Exercise >> Start at the line below containing "a coarse mesh**" and stop at the line containing "Cell and atoms". Repeat every line of that stretch exactly, and nothing outside it.

BEGIN

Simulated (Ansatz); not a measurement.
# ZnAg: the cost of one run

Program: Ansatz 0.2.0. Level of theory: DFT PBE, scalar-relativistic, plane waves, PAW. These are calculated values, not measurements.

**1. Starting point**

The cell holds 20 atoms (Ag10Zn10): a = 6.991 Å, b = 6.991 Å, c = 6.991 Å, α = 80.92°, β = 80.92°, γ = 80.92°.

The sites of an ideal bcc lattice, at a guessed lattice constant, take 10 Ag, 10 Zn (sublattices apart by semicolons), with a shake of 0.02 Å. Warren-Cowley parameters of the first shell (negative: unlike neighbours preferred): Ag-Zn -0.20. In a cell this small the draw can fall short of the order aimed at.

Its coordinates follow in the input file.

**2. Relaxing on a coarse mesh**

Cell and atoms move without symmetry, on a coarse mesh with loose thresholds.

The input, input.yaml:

END

Problem solution >>
**2. Relaxing on a coarse mesh**

Cell and atoms move without symmetry, on a coarse mesh with loose thresholds.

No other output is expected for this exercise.